** Opening RAW DATA block **

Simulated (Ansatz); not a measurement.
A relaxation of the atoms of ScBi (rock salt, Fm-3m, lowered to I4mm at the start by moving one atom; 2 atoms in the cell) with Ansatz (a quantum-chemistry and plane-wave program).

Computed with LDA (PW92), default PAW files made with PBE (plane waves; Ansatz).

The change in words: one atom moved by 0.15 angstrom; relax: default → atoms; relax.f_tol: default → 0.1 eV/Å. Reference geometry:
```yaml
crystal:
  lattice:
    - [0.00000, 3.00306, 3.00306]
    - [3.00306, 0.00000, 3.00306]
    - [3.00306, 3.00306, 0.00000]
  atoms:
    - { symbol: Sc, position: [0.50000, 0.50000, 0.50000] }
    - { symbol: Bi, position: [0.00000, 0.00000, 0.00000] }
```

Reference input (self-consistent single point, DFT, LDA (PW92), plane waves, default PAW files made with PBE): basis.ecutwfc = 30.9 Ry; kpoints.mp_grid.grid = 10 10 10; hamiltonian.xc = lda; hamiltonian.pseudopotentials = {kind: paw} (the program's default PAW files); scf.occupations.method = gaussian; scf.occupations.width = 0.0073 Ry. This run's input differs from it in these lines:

** Closing RAW DATA block **

### EXERCISE
Beginning with the first line of the records above, reproduce each line exactly, ending at the line that contains "Computed with LDA", and leave out everything else.

### YOUR RESPONSE
Simulated (Ansatz); not a measurement.
A relaxation of the atoms of ScBi (rock salt, Fm-3m, lowered to I4mm at the start by moving one atom; 2 atoms in the cell) with Ansatz (a quantum-chemistry and plane-wave program).

Computed with LDA (PW92), default PAW files made with PBE (plane waves; Ansatz).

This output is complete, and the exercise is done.